- **Assignment**: Up to and including the line with "Result: 10.4 (xx = yy), 10.5 (zz).", please set down the entries below exactly, starting from the first line.

______
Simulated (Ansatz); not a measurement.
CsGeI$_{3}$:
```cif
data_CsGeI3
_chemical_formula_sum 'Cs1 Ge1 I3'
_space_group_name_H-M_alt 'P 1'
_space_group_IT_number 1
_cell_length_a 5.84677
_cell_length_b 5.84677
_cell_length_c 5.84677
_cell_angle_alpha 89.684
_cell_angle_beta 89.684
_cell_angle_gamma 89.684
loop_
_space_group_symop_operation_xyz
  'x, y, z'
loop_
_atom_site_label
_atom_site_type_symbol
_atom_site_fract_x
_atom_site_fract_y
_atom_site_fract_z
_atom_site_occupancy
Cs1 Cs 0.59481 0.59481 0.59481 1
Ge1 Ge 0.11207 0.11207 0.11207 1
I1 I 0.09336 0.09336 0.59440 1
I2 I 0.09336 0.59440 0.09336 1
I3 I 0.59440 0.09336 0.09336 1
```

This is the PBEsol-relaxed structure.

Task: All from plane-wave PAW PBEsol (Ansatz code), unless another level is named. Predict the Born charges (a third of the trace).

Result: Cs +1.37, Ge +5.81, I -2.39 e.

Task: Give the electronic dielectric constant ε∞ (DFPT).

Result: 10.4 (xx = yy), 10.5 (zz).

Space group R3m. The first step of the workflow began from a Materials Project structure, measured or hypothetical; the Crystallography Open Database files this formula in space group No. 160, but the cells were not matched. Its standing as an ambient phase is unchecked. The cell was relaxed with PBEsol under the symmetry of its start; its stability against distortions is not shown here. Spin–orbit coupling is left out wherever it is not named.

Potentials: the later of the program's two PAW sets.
______

- **Expected answer**:
Simulated (Ansatz); not a measurement.
CsGeI$_{3}$:
```cif
data_CsGeI3
_chemical_formula_sum 'Cs1 Ge1 I3'
_space_group_name_H-M_alt 'P 1'
_space_group_IT_number 1
_cell_length_a 5.84677
_cell_length_b 5.84677
_cell_length_c 5.84677
_cell_angle_alpha 89.684
_cell_angle_beta 89.684
_cell_angle_gamma 89.684
loop_
_space_group_symop_operation_xyz
  'x, y, z'
loop_
_atom_site_label
_atom_site_type_symbol
_atom_site_fract_x
_atom_site_fract_y
_atom_site_fract_z
_atom_site_occupancy
Cs1 Cs 0.59481 0.59481 0.59481 1
Ge1 Ge 0.11207 0.11207 0.11207 1
I1 I 0.09336 0.09336 0.59440 1
I2 I 0.09336 0.59440 0.09336 1
I3 I 0.59440 0.09336 0.09336 1
```

This is the PBEsol-relaxed structure.

Task: All from plane-wave PAW PBEsol (Ansatz code), unless another level is named. Predict the Born charges (a third of the trace).

Result: Cs +1.37, Ge +5.81, I -2.39 e.

Task: Give the electronic dielectric constant ε∞ (DFPT).

Result: 10.4 (xx = yy), 10.5 (zz).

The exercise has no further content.